## Work instruction:
Every line of the listing must be repeated in the answer without alteration.

## Dataset entries:
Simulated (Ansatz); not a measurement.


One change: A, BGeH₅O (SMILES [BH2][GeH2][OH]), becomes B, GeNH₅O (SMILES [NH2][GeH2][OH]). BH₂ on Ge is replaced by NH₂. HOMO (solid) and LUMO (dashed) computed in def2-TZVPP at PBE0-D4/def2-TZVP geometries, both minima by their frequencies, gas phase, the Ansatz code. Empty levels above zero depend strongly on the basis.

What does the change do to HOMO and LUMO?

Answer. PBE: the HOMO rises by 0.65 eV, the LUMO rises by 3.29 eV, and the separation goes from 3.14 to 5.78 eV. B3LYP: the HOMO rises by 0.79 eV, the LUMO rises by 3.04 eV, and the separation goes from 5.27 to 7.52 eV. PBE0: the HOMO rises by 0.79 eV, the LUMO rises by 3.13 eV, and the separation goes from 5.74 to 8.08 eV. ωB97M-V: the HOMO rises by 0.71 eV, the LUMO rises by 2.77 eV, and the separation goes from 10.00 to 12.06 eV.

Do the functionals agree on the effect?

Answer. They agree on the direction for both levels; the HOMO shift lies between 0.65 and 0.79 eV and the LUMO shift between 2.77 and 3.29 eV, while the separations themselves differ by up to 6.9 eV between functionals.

## Expected answer:
Simulated (Ansatz); not a measurement.


One change: A, BGeH₅O (SMILES [BH2][GeH2][OH]), becomes B, GeNH₅O (SMILES [NH2][GeH2][OH]). BH₂ on Ge is replaced by NH₂. HOMO (solid) and LUMO (dashed) computed in def2-TZVPP at PBE0-D4/def2-TZVP geometries, both minima by their frequencies, gas phase, the Ansatz code. Empty levels above zero depend strongly on the basis.

What does the change do to HOMO and LUMO?

Answer. PBE: the HOMO rises by 0.65 eV, the LUMO rises by 3.29 eV, and the separation goes from 3.14 to 5.78 eV. B3LYP: the HOMO rises by 0.79 eV, the LUMO rises by 3.04 eV, and the separation goes from 5.27 to 7.52 eV. PBE0: the HOMO rises by 0.79 eV, the LUMO rises by 3.13 eV, and the separation goes from 5.74 to 8.08 eV. ωB97M-V: the HOMO rises by 0.71 eV, the LUMO rises by 2.77 eV, and the separation goes from 10.00 to 12.06 eV.

Do the functionals agree on the effect?

Answer. They agree on the direction for both levels; the HOMO shift lies between 0.65 and 0.79 eV and the LUMO shift between 2.77 and 3.29 eV, while the separations themselves differ by up to 6.9 eV between functionals.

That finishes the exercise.